WORK ORDER: Reproduce every line of the listing exactly.

RECORDED DATA:
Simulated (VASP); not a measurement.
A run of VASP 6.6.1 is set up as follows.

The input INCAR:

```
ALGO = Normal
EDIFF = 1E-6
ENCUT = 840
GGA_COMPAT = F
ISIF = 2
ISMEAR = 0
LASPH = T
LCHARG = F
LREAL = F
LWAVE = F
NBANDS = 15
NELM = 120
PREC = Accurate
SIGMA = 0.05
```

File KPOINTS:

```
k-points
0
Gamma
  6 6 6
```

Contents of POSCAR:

WRITTEN ANSWER:
Simulated (VASP); not a measurement.
A run of VASP 6.6.1 is set up as follows.

The input INCAR:

```
ALGO = Normal
EDIFF = 1E-6
ENCUT = 840
GGA_COMPAT = F
ISIF = 2
ISMEAR = 0
LASPH = T
LCHARG = F
LREAL = F
LWAVE = F
NBANDS = 15
NELM = 120
PREC = Accurate
SIGMA = 0.05
```

File KPOINTS:

```
k-points
0
Gamma
  6 6 6
```

Contents of POSCAR:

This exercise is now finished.